** Information provided follows **
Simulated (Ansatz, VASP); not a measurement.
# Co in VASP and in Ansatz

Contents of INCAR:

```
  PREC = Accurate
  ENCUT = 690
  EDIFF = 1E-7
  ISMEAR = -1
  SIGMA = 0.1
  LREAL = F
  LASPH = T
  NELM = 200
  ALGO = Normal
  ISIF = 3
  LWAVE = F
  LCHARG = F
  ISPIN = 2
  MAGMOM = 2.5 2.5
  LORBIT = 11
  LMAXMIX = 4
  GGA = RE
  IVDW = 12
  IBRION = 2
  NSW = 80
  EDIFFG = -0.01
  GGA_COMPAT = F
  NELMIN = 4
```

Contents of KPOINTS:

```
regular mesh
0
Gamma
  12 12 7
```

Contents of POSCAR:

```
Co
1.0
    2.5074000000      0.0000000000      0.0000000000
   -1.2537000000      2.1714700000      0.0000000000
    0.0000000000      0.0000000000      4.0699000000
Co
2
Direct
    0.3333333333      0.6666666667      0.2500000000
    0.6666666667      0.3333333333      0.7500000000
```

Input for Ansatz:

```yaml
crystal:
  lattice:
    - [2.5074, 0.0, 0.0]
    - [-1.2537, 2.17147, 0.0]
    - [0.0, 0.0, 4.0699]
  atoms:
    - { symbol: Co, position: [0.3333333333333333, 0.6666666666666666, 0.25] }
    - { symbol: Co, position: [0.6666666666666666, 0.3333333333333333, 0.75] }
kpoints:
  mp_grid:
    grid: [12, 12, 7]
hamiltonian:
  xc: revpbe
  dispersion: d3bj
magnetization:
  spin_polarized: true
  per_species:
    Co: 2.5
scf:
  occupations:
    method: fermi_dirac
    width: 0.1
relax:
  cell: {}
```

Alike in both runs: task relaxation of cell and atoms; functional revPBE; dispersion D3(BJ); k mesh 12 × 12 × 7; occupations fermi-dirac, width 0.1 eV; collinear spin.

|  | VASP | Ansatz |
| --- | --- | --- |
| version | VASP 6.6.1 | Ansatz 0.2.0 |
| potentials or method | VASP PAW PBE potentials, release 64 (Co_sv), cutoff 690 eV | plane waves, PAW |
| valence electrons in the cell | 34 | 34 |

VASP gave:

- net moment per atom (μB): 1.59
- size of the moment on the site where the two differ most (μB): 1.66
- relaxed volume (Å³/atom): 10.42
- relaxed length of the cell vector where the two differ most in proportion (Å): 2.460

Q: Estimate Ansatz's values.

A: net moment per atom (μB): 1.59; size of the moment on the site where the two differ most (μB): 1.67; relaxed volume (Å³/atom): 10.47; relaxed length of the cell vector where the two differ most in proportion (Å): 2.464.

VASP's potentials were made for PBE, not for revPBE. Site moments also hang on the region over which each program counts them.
** End of Information provided **

Assigned task
Which lines should be output? Exactly those from the first line of the data through the line containing "Q: Estimate Ansatz's values.", inclusive.

Answer area
Simulated (Ansatz, VASP); not a measurement.
# Co in VASP and in Ansatz

Contents of INCAR:

```
  PREC = Accurate
  ENCUT = 690
  EDIFF = 1E-7
  ISMEAR = -1
  SIGMA = 0.1
  LREAL = F
  LASPH = T
  NELM = 200
  ALGO = Normal
  ISIF = 3
  LWAVE = F
  LCHARG = F
  ISPIN = 2
  MAGMOM = 2.5 2.5
  LORBIT = 11
  LMAXMIX = 4
  GGA = RE
  IVDW = 12
  IBRION = 2
  NSW = 80
  EDIFFG = -0.01
  GGA_COMPAT = F
  NELMIN = 4
```

Contents of KPOINTS:

```
regular mesh
0
Gamma
  12 12 7
```

Contents of POSCAR:

```
Co
1.0
    2.5074000000      0.0000000000      0.0000000000
   -1.2537000000      2.1714700000      0.0000000000
    0.0000000000      0.0000000000      4.0699000000
Co
2
Direct
    0.3333333333      0.6666666667      0.2500000000
    0.6666666667      0.3333333333      0.7500000000
```

Input for Ansatz:

```yaml
crystal:
  lattice:
    - [2.5074, 0.0, 0.0]
    - [-1.2537, 2.17147, 0.0]
    - [0.0, 0.0, 4.0699]
  atoms:
    - { symbol: Co, position: [0.3333333333333333, 0.6666666666666666, 0.25] }
    - { symbol: Co, position: [0.6666666666666666, 0.3333333333333333, 0.75] }
kpoints:
  mp_grid:
    grid: [12, 12, 7]
hamiltonian:
  xc: revpbe
  dispersion: d3bj
magnetization:
  spin_polarized: true
  per_species:
    Co: 2.5
scf:
  occupations:
    method: fermi_dirac
    width: 0.1
relax:
  cell: {}
```

Alike in both runs: task relaxation of cell and atoms; functional revPBE; dispersion D3(BJ); k mesh 12 × 12 × 7; occupations fermi-dirac, width 0.1 eV; collinear spin.

|  | VASP | Ansatz |
| --- | --- | --- |
| version | VASP 6.6.1 | Ansatz 0.2.0 |
| potentials or method | VASP PAW PBE potentials, release 64 (Co_sv), cutoff 690 eV | plane waves, PAW |
| valence electrons in the cell | 34 | 34 |

VASP gave:

- net moment per atom (μB): 1.59
- size of the moment on the site where the two differ most (μB): 1.66
- relaxed volume (Å³/atom): 10.42
- relaxed length of the cell vector where the two differ most in proportion (Å): 2.460

Q: Estimate Ansatz's values.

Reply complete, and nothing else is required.